### WORK TASK
Please keep to the lines below from the one with "Computed with CoolProp" through the one with "What belongs in the gaps?", and restate them word for word, ends included.

### DATA FOR REVIEW
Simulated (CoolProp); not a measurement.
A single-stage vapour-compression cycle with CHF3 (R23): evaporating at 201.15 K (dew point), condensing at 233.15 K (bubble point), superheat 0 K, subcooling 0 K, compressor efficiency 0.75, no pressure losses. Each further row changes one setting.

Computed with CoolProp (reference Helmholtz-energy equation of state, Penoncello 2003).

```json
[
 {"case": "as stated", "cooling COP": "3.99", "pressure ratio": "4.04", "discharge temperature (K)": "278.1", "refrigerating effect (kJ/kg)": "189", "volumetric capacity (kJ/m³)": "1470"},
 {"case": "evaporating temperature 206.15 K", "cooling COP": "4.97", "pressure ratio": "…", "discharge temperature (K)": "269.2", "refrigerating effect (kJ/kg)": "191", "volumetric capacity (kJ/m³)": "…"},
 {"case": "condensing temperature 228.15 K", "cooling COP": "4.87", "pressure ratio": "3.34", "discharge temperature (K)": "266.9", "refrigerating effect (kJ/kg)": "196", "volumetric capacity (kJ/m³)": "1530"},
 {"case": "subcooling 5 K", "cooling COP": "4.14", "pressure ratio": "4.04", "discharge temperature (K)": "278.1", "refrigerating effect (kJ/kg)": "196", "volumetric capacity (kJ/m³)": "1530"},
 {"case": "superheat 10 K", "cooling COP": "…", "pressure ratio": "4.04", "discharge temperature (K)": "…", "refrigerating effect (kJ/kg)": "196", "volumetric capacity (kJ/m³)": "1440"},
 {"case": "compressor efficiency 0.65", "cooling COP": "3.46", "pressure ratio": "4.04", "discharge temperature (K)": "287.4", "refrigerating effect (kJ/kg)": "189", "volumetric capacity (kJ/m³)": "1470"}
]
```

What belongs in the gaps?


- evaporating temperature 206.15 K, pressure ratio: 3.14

### EXPECTED ANSWER
Computed with CoolProp (reference Helmholtz-energy equation of state, Penoncello 2003).

```json
[
 {"case": "as stated", "cooling COP": "3.99", "pressure ratio": "4.04", "discharge temperature (K)": "278.1", "refrigerating effect (kJ/kg)": "189", "volumetric capacity (kJ/m³)": "1470"},
 {"case": "evaporating temperature 206.15 K", "cooling COP": "4.97", "pressure ratio": "…", "discharge temperature (K)": "269.2", "refrigerating effect (kJ/kg)": "191", "volumetric capacity (kJ/m³)": "…"},
 {"case": "condensing temperature 228.15 K", "cooling COP": "4.87", "pressure ratio": "3.34", "discharge temperature (K)": "266.9", "refrigerating effect (kJ/kg)": "196", "volumetric capacity (kJ/m³)": "1530"},
 {"case": "subcooling 5 K", "cooling COP": "4.14", "pressure ratio": "4.04", "discharge temperature (K)": "278.1", "refrigerating effect (kJ/kg)": "196", "volumetric capacity (kJ/m³)": "1530"},
 {"case": "superheat 10 K", "cooling COP": "…", "pressure ratio": "4.04", "discharge temperature (K)": "…", "refrigerating effect (kJ/kg)": "196", "volumetric capacity (kJ/m³)": "1440"},
 {"case": "compressor efficiency 0.65", "cooling COP": "3.46", "pressure ratio": "4.04", "discharge temperature (K)": "287.4", "refrigerating effect (kJ/kg)": "189", "volumetric capacity (kJ/m³)": "1470"}
]
```

What belongs in the gaps?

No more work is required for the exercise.